◆ Dataset extract
<<<<

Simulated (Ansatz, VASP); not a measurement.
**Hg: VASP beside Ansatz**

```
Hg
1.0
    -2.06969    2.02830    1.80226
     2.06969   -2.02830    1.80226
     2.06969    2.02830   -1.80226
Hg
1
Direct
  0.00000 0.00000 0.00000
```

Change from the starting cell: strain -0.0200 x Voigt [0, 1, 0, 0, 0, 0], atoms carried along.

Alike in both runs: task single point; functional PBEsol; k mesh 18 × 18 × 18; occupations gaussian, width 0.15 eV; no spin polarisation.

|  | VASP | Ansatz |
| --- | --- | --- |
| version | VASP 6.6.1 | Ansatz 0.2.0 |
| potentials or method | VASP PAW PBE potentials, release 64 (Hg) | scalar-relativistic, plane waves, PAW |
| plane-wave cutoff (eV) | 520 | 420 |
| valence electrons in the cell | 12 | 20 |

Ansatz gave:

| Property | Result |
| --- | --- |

>>>>

◆ Work request
Your task is to copy all of the entries exactly.

◆ Answer box
Simulated (Ansatz, VASP); not a measurement.
**Hg: VASP beside Ansatz**

```
Hg
1.0
    -2.06969    2.02830    1.80226
     2.06969   -2.02830    1.80226
     2.06969    2.02830   -1.80226
Hg
1
Direct
  0.00000 0.00000 0.00000
```

Change from the starting cell: strain -0.0200 x Voigt [0, 1, 0, 0, 0, 0], atoms carried along.

Alike in both runs: task single point; functional PBEsol; k mesh 18 × 18 × 18; occupations gaussian, width 0.15 eV; no spin polarisation.

|  | VASP | Ansatz |
| --- | --- | --- |
| version | VASP 6.6.1 | Ansatz 0.2.0 |
| potentials or method | VASP PAW PBE potentials, release 64 (Hg) | scalar-relativistic, plane waves, PAW |
| plane-wave cutoff (eV) | 520 | 420 |
| valence electrons in the cell | 12 | 20 |

Ansatz gave:

| Property | Result |
| --- | --- |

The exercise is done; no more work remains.